■ Work instruction
Set down each entry below exactly as it stands.

Data under study START
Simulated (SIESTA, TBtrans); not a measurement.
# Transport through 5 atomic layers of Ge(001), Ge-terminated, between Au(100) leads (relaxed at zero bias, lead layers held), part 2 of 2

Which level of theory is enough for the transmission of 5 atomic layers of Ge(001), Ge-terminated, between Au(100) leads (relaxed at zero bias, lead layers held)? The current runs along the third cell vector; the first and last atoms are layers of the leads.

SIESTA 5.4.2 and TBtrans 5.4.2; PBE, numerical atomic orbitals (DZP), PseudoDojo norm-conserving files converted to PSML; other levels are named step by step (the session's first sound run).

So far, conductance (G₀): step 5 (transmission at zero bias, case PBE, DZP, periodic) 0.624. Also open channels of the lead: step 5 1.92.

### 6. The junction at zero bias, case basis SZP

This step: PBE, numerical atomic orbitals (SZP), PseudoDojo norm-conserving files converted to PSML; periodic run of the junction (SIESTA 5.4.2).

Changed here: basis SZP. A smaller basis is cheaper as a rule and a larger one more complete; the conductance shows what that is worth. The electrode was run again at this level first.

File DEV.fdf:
Data under study END

■ Your response
Simulated (SIESTA, TBtrans); not a measurement.
# Transport through 5 atomic layers of Ge(001), Ge-terminated, between Au(100) leads (relaxed at zero bias, lead layers held), part 2 of 2

Which level of theory is enough for the transmission of 5 atomic layers of Ge(001), Ge-terminated, between Au(100) leads (relaxed at zero bias, lead layers held)? The current runs along the third cell vector; the first and last atoms are layers of the leads.

SIESTA 5.4.2 and TBtrans 5.4.2; PBE, numerical atomic orbitals (DZP), PseudoDojo norm-conserving files converted to PSML; other levels are named step by step (the session's first sound run).

So far, conductance (G₀): step 5 (transmission at zero bias, case PBE, DZP, periodic) 0.624. Also open channels of the lead: step 5 1.92.

### 6. The junction at zero bias, case basis SZP

This step: PBE, numerical atomic orbitals (SZP), PseudoDojo norm-conserving files converted to PSML; periodic run of the junction (SIESTA 5.4.2).

Changed here: basis SZP. A smaller basis is cheaper as a rule and a larger one more complete; the conductance shows what that is worth. The electrode was run again at this level first.

File DEV.fdf:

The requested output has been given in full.